**Work request**. Starting at the top of the data and ending with the line that holds "Formation energy per", transcribe each line exactly; include both ends.

(Records shown)
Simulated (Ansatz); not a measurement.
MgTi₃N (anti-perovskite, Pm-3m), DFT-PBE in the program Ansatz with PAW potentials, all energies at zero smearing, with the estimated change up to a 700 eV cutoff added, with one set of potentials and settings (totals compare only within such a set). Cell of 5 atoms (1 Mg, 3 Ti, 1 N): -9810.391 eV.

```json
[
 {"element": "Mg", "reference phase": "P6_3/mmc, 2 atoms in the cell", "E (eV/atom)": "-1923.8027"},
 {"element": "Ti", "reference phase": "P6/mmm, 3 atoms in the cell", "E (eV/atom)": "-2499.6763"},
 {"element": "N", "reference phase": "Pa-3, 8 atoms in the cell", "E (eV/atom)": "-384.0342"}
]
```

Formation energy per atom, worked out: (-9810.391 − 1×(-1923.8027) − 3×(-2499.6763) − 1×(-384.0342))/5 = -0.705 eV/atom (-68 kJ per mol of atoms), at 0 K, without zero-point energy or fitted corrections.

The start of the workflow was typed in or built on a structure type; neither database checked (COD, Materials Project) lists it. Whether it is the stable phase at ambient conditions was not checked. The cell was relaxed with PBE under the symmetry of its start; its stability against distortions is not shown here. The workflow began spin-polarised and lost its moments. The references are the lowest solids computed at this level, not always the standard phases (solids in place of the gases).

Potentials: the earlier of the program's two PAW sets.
(End Records shown)

**Written response**.
Simulated (Ansatz); not a measurement.
MgTi₃N (anti-perovskite, Pm-3m), DFT-PBE in the program Ansatz with PAW potentials, all energies at zero smearing, with the estimated change up to a 700 eV cutoff added, with one set of potentials and settings (totals compare only within such a set). Cell of 5 atoms (1 Mg, 3 Ti, 1 N): -9810.391 eV.

```json
[
 {"element": "Mg", "reference phase": "P6_3/mmc, 2 atoms in the cell", "E (eV/atom)": "-1923.8027"},
 {"element": "Ti", "reference phase": "P6/mmm, 3 atoms in the cell", "E (eV/atom)": "-2499.6763"},
 {"element": "N", "reference phase": "Pa-3, 8 atoms in the cell", "E (eV/atom)": "-384.0342"}
]
```

Formation energy per atom, worked out: (-9810.391 − 1×(-1923.8027) − 3×(-2499.6763) − 1×(-384.0342))/5 = -0.705 eV/atom (-68 kJ per mol of atoms), at 0 K, without zero-point energy or fitted corrections.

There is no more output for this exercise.